- Data records -
------------------------------------------------
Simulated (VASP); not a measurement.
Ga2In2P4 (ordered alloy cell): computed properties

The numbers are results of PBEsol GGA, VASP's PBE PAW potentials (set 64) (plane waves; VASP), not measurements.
------------------------------------------------

- Work request -
Transcribe the whole listing above, keeping each line exactly as written.

- Solution -
Simulated (VASP); not a measurement.
Ga2In2P4 (ordered alloy cell): computed properties

The numbers are results of PBEsol GGA, VASP's PBE PAW potentials (set 64) (plane waves; VASP), not measurements.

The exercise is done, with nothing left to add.